● **ASSIGNED TASK**: Your answer must be the lines of the entries below, exactly as written, from the first line through the line containing "The functional is".

● **GIVEN ENTRIES**:
+ + +

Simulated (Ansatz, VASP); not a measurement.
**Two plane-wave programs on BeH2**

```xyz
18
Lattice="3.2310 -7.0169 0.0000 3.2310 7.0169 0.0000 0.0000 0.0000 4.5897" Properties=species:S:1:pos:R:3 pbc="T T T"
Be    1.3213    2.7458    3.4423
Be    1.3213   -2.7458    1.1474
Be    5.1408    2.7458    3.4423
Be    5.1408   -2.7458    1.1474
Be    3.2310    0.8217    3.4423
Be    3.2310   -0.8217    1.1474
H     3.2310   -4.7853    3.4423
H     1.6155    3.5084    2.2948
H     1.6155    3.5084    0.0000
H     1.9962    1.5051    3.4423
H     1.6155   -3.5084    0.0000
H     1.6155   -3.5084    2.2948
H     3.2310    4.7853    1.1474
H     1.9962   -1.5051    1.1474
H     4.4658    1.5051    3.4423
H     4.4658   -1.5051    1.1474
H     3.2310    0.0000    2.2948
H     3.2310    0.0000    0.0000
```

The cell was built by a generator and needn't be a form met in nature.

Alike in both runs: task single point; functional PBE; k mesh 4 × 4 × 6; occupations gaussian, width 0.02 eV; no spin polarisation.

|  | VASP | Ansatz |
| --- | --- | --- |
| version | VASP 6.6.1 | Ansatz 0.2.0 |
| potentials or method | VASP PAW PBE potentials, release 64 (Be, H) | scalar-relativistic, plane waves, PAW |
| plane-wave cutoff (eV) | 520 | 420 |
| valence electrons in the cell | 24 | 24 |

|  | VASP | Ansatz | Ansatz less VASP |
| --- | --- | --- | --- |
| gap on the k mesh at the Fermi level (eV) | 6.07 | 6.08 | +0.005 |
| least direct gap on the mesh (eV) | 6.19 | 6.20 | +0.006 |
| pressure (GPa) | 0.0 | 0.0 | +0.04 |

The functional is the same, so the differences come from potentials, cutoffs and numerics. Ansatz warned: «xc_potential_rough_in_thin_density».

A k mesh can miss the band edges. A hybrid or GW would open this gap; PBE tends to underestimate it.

+ + +

● **ANSWER BOX**:
Simulated (Ansatz, VASP); not a measurement.
**Two plane-wave programs on BeH2**

```xyz
18
Lattice="3.2310 -7.0169 0.0000 3.2310 7.0169 0.0000 0.0000 0.0000 4.5897" Properties=species:S:1:pos:R:3 pbc="T T T"
Be    1.3213    2.7458    3.4423
Be    1.3213   -2.7458    1.1474
Be    5.1408    2.7458    3.4423
Be    5.1408   -2.7458    1.1474
Be    3.2310    0.8217    3.4423
Be    3.2310   -0.8217    1.1474
H     3.2310   -4.7853    3.4423
H     1.6155    3.5084    2.2948
H     1.6155    3.5084    0.0000
H     1.9962    1.5051    3.4423
H     1.6155   -3.5084    0.0000
H     1.6155   -3.5084    2.2948
H     3.2310    4.7853    1.1474
H     1.9962   -1.5051    1.1474
H     4.4658    1.5051    3.4423
H     4.4658   -1.5051    1.1474
H     3.2310    0.0000    2.2948
H     3.2310    0.0000    0.0000
```

The cell was built by a generator and needn't be a form met in nature.

Alike in both runs: task single point; functional PBE; k mesh 4 × 4 × 6; occupations gaussian, width 0.02 eV; no spin polarisation.

|  | VASP | Ansatz |
| --- | --- | --- |
| version | VASP 6.6.1 | Ansatz 0.2.0 |
| potentials or method | VASP PAW PBE potentials, release 64 (Be, H) | scalar-relativistic, plane waves, PAW |
| plane-wave cutoff (eV) | 520 | 420 |
| valence electrons in the cell | 24 | 24 |

|  | VASP | Ansatz | Ansatz less VASP |
| --- | --- | --- | --- |
| gap on the k mesh at the Fermi level (eV) | 6.07 | 6.08 | +0.005 |
| least direct gap on the mesh (eV) | 6.19 | 6.20 | +0.006 |
| pressure (GPa) | 0.0 | 0.0 | +0.04 |

The functional is the same, so the differences come from potentials, cutoffs and numerics. Ansatz warned: «xc_potential_rough_in_thin_density».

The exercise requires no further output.